[[ RECORD SET, beginning ]]
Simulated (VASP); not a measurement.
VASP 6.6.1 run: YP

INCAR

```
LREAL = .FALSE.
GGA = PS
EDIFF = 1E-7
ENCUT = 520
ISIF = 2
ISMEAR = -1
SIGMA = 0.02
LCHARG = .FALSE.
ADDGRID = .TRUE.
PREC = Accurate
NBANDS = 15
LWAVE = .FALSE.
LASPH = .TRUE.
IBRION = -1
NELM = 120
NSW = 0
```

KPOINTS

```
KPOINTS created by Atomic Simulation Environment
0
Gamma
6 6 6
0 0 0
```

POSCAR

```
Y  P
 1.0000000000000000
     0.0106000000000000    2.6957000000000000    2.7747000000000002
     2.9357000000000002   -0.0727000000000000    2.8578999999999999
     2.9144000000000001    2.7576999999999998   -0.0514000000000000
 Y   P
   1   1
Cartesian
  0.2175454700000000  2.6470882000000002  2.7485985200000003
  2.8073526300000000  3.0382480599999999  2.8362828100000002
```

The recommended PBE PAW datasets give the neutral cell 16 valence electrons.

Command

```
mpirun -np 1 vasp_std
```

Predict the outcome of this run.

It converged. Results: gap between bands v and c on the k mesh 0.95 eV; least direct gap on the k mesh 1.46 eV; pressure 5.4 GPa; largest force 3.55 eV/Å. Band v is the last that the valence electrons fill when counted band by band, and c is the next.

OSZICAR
[[ RECORD SET, end ]]

- REQUIREMENT
The entries above hold a line with "VASP 6.6.1 run: YP" and a later line with "It converged. Results: gap". Write out exactly those lines and all lines between, nothing more.

- WRITTEN RESPONSE
VASP 6.6.1 run: YP

INCAR

```
LREAL = .FALSE.
GGA = PS
EDIFF = 1E-7
ENCUT = 520
ISIF = 2
ISMEAR = -1
SIGMA = 0.02
LCHARG = .FALSE.
ADDGRID = .TRUE.
PREC = Accurate
NBANDS = 15
LWAVE = .FALSE.
LASPH = .TRUE.
IBRION = -1
NELM = 120
NSW = 0
```

KPOINTS

```
KPOINTS created by Atomic Simulation Environment
0
Gamma
6 6 6
0 0 0
```

POSCAR

```
Y  P
 1.0000000000000000
     0.0106000000000000    2.6957000000000000    2.7747000000000002
     2.9357000000000002   -0.0727000000000000    2.8578999999999999
     2.9144000000000001    2.7576999999999998   -0.0514000000000000
 Y   P
   1   1
Cartesian
  0.2175454700000000  2.6470882000000002  2.7485985200000003
  2.8073526300000000  3.0382480599999999  2.8362828100000002
```

The recommended PBE PAW datasets give the neutral cell 16 valence electrons.

Command

```
mpirun -np 1 vasp_std
```

Predict the outcome of this run.

It converged. Results: gap between bands v and c on the k mesh 0.95 eV; least direct gap on the k mesh 1.46 eV; pressure 5.4 GPa; largest force 3.55 eV/Å. Band v is the last that the valence electrons fill when counted band by band, and c is the next.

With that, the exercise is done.